# [Work task]
Write out the data again in full, keeping every character the same.

# [Provided records]
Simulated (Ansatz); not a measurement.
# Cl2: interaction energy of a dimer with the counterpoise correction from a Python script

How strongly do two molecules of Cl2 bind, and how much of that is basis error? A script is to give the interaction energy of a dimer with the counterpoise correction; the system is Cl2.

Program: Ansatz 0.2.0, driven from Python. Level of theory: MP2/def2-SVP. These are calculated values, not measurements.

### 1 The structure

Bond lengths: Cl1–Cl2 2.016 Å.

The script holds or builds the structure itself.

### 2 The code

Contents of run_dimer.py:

# [Your response]
Simulated (Ansatz); not a measurement.
# Cl2: interaction energy of a dimer with the counterpoise correction from a Python script

How strongly do two molecules of Cl2 bind, and how much of that is basis error? A script is to give the interaction energy of a dimer with the counterpoise correction; the system is Cl2.

Program: Ansatz 0.2.0, driven from Python. Level of theory: MP2/def2-SVP. These are calculated values, not measurements.

### 1 The structure

Bond lengths: Cl1–Cl2 2.016 Å.

The script holds or builds the structure itself.

### 2 The code

Contents of run_dimer.py:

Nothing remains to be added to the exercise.